Given data:
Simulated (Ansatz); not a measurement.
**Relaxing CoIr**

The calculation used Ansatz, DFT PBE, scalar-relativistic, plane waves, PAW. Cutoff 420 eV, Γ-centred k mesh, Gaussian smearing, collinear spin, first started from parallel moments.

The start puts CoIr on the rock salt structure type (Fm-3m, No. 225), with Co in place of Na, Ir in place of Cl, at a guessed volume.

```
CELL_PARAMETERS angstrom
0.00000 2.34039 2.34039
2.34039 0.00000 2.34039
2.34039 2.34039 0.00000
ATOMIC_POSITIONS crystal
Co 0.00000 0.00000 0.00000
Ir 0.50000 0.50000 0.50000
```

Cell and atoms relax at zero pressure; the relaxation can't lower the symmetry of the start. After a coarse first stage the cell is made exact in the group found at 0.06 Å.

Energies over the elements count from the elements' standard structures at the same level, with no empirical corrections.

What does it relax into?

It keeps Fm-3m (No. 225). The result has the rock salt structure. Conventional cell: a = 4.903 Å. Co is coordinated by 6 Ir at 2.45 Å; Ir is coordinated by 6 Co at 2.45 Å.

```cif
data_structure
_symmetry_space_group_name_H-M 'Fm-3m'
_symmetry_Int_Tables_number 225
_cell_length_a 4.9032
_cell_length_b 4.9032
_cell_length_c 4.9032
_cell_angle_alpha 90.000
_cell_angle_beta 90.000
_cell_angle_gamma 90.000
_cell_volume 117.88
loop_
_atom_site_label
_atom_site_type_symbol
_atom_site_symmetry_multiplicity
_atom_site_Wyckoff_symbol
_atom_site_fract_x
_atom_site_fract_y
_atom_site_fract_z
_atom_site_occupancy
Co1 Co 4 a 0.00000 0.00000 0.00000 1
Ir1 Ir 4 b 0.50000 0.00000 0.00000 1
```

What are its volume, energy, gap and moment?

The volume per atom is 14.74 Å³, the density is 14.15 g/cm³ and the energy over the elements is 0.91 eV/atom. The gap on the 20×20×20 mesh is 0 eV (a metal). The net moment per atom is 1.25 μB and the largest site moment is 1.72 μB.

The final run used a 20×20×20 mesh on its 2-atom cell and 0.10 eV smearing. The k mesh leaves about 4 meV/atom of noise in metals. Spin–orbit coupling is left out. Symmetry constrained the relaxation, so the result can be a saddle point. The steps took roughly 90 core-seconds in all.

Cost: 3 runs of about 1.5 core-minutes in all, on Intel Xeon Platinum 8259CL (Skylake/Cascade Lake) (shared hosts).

Work order: From the records above, print exactly the lines that run from the line with "What are its volume, energy, gap and moment?" to the line with "The final run", inclusive.

Written answer:
What are its volume, energy, gap and moment?

The volume per atom is 14.74 Å³, the density is 14.15 g/cm³ and the energy over the elements is 0.91 eV/atom. The gap on the 20×20×20 mesh is 0 eV (a metal). The net moment per atom is 1.25 μB and the largest site moment is 1.72 μB.

The final run used a 20×20×20 mesh on its 2-atom cell and 0.10 eV smearing. The k mesh leaves about 4 meV/atom of noise in metals. Spin–orbit coupling is left out. Symmetry constrained the relaxation, so the result can be a saddle point. The steps took roughly 90 core-seconds in all.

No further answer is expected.